### Provided data
_ _ _ _ _
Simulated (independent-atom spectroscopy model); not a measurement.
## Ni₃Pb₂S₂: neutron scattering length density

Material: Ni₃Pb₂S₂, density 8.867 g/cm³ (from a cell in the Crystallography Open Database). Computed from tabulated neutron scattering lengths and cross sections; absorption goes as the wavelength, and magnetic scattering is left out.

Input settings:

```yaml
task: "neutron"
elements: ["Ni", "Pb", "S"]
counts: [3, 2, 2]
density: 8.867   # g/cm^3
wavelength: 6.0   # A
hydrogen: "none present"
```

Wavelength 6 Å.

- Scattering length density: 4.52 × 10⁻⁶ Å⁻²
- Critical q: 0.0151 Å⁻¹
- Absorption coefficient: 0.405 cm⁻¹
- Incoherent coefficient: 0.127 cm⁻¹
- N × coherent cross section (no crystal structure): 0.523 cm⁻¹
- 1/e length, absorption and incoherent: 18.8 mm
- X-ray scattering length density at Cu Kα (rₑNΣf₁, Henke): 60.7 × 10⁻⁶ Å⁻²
_ _ _ _ _

### Activity
Word for word, repeat the data from its first line through the line with "- N × coherent", including both of those lines and no others.

### Reply
Simulated (independent-atom spectroscopy model); not a measurement.
## Ni₃Pb₂S₂: neutron scattering length density

Material: Ni₃Pb₂S₂, density 8.867 g/cm³ (from a cell in the Crystallography Open Database). Computed from tabulated neutron scattering lengths and cross sections; absorption goes as the wavelength, and magnetic scattering is left out.

Input settings:

```yaml
task: "neutron"
elements: ["Ni", "Pb", "S"]
counts: [3, 2, 2]
density: 8.867   # g/cm^3
wavelength: 6.0   # A
hydrogen: "none present"
```

Wavelength 6 Å.

- Scattering length density: 4.52 × 10⁻⁶ Å⁻²
- Critical q: 0.0151 Å⁻¹
- Absorption coefficient: 0.405 cm⁻¹
- Incoherent coefficient: 0.127 cm⁻¹
- N × coherent cross section (no crystal structure): 0.523 cm⁻¹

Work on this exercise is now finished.